[Provided material — start]

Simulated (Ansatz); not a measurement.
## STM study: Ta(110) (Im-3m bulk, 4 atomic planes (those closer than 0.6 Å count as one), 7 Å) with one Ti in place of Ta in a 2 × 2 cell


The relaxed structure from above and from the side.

[Provided material — finish]

Work task: Every record must be written out again without any change.

Exercise result:
Simulated (Ansatz); not a measurement.
## STM study: Ta(110) (Im-3m bulk, 4 atomic planes (those closer than 0.6 Å count as one), 7 Å) with one Ti in place of Ta in a 2 × 2 cell


The relaxed structure from above and from the side.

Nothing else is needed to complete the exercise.